REQUIREMENT. Starting with the first line below, reproduce each line exactly until you have included the one bearing "LaFeSi: single-point calculation".

SUPPLIED ENTRIES.
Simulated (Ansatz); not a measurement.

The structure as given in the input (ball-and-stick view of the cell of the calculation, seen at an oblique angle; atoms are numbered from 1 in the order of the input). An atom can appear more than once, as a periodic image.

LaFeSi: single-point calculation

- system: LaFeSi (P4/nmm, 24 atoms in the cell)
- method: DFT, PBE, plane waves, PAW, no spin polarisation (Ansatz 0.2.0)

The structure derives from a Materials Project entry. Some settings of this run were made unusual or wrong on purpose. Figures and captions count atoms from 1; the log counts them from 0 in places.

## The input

EXERCISE RESPONSE.
Simulated (Ansatz); not a measurement.

The structure as given in the input (ball-and-stick view of the cell of the calculation, seen at an oblique angle; atoms are numbered from 1 in the order of the input). An atom can appear more than once, as a periodic image.

LaFeSi: single-point calculation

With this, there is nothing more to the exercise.